● Supplied information
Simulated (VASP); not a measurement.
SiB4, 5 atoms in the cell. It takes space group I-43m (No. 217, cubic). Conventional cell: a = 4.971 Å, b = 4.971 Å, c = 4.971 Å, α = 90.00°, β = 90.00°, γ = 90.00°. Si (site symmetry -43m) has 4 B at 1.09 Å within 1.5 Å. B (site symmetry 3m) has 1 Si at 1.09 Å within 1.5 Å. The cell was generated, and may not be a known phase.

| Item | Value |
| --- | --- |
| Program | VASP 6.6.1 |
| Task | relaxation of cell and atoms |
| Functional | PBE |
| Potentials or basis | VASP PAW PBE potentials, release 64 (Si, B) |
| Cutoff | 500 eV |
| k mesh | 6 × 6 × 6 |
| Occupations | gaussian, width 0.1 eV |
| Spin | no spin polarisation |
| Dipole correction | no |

● Required action
Of the entries listed above, reproduce only the lines starting at the line containing "width 0.1 eV |" and ending at the line containing "spin polarisation |". Include both, exactly as they stand.

● Reply
| Occupations | gaussian, width 0.1 eV |
| Spin | no spin polarisation |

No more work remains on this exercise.